→ Work order:
Only the lines from the top of the data through the line containing "The response needs" should be duplicated, exactly as they appear.

──────── Provided records

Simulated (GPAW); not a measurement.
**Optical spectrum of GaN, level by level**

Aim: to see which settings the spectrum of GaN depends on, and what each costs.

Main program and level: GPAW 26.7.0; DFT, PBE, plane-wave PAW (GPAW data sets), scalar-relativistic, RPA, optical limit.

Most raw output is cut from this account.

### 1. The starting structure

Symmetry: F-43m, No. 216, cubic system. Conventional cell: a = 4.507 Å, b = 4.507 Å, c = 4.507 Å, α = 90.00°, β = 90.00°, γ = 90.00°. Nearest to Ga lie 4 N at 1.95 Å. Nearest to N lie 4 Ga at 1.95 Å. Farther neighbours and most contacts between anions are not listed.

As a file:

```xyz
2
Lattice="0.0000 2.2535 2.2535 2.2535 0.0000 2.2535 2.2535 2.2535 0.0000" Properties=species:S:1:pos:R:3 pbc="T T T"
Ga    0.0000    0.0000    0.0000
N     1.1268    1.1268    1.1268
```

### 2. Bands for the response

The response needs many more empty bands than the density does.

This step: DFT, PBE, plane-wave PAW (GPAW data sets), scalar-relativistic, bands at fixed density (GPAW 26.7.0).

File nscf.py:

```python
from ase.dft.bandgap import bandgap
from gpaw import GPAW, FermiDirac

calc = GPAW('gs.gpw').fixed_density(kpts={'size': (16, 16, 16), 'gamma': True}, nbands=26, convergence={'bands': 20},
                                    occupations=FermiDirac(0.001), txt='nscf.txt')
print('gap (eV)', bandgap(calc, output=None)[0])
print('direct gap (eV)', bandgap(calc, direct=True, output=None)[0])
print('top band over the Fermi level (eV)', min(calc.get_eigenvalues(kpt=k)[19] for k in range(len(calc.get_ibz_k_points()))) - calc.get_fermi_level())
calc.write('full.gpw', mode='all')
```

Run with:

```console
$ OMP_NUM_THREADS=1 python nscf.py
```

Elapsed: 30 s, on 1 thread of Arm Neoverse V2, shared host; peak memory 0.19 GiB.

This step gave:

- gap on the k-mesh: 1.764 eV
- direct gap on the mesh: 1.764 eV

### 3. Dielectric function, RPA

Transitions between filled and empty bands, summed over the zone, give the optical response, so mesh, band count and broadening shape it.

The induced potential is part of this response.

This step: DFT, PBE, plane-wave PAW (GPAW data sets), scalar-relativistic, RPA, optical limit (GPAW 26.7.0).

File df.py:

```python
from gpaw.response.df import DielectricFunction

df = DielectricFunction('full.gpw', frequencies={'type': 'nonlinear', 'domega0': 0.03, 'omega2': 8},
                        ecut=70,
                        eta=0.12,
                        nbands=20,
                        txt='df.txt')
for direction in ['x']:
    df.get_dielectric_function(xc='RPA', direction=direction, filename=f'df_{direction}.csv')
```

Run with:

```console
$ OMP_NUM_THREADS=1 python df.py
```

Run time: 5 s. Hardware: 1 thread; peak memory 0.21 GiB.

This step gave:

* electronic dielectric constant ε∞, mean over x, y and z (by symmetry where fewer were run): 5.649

────────────────

→ Result:
Simulated (GPAW); not a measurement.
**Optical spectrum of GaN, level by level**

Aim: to see which settings the spectrum of GaN depends on, and what each costs.

Main program and level: GPAW 26.7.0; DFT, PBE, plane-wave PAW (GPAW data sets), scalar-relativistic, RPA, optical limit.

Most raw output is cut from this account.

### 1. The starting structure

Symmetry: F-43m, No. 216, cubic system. Conventional cell: a = 4.507 Å, b = 4.507 Å, c = 4.507 Å, α = 90.00°, β = 90.00°, γ = 90.00°. Nearest to Ga lie 4 N at 1.95 Å. Nearest to N lie 4 Ga at 1.95 Å. Farther neighbours and most contacts between anions are not listed.

As a file:

```xyz
2
Lattice="0.0000 2.2535 2.2535 2.2535 0.0000 2.2535 2.2535 2.2535 0.0000" Properties=species:S:1:pos:R:3 pbc="T T T"
Ga    0.0000    0.0000    0.0000
N     1.1268    1.1268    1.1268
```

### 2. Bands for the response

The response needs many more empty bands than the density does.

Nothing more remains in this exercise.